• _Brief_:
Return only that part of the material below which starts with the line containing "- Free energy: -39207.7107" and goes on through the line containing "-12.6 | 2.26 |", restated exactly.

_ _ _ _ _

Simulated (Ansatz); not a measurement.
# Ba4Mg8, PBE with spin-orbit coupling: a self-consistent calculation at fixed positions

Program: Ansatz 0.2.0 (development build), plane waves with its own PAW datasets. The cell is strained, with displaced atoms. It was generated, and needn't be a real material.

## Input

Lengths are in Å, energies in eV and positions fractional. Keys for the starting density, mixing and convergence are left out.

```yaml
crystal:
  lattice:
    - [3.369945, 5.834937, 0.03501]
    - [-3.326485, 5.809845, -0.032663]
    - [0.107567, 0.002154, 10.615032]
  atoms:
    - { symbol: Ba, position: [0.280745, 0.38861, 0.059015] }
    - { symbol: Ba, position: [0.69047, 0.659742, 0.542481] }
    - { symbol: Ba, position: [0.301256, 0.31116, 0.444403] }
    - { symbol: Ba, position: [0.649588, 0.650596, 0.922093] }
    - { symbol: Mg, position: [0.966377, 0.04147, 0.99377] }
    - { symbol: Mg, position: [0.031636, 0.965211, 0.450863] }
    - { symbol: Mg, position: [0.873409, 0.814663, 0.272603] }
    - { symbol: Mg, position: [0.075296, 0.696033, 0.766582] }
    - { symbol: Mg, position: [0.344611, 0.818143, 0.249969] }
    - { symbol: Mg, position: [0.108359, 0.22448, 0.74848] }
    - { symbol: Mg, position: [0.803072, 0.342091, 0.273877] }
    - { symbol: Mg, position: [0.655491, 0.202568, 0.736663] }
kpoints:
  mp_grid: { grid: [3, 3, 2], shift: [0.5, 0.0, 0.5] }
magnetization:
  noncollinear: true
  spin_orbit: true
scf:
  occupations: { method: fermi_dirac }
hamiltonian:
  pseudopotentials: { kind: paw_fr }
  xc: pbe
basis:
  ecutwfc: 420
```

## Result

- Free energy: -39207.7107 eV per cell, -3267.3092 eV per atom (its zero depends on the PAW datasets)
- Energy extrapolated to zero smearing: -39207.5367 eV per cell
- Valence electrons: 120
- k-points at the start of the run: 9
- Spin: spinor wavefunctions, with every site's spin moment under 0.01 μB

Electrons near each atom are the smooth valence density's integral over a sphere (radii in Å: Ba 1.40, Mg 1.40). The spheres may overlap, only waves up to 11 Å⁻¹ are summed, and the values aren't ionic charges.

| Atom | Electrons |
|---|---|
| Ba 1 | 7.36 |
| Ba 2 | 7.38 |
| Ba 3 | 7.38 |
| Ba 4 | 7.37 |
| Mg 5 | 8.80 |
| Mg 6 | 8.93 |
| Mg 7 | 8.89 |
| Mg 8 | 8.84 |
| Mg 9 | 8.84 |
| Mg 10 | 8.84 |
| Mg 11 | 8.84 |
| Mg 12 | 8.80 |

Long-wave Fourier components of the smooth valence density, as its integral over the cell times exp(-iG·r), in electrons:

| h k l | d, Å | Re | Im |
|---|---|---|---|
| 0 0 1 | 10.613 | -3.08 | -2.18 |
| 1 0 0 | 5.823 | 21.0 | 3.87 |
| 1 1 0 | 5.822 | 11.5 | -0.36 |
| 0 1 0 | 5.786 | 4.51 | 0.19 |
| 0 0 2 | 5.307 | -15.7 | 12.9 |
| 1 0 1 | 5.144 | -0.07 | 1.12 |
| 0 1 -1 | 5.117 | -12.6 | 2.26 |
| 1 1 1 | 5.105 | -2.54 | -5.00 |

_ _ _ _ _

• _Exercise answer_:
- Free energy: -39207.7107 eV per cell, -3267.3092 eV per atom (its zero depends on the PAW datasets)
- Energy extrapolated to zero smearing: -39207.5367 eV per cell
- Valence electrons: 120
- k-points at the start of the run: 9
- Spin: spinor wavefunctions, with every site's spin moment under 0.01 μB

Electrons near each atom are the smooth valence density's integral over a sphere (radii in Å: Ba 1.40, Mg 1.40). The spheres may overlap, only waves up to 11 Å⁻¹ are summed, and the values aren't ionic charges.

| Atom | Electrons |
|---|---|
| Ba 1 | 7.36 |
| Ba 2 | 7.38 |
| Ba 3 | 7.38 |
| Ba 4 | 7.37 |
| Mg 5 | 8.80 |
| Mg 6 | 8.93 |
| Mg 7 | 8.89 |
| Mg 8 | 8.84 |
| Mg 9 | 8.84 |
| Mg 10 | 8.84 |
| Mg 11 | 8.84 |
| Mg 12 | 8.80 |

Long-wave Fourier components of the smooth valence density, as its integral over the cell times exp(-iG·r), in electrons:

| h k l | d, Å | Re | Im |
|---|---|---|---|
| 0 0 1 | 10.613 | -3.08 | -2.18 |
| 1 0 0 | 5.823 | 21.0 | 3.87 |
| 1 1 0 | 5.822 | 11.5 | -0.36 |
| 0 1 0 | 5.786 | 4.51 | 0.19 |
| 0 0 2 | 5.307 | -15.7 | 12.9 |
| 1 0 1 | 5.144 | -0.07 | 1.12 |
| 0 1 -1 | 5.117 | -12.6 | 2.26 |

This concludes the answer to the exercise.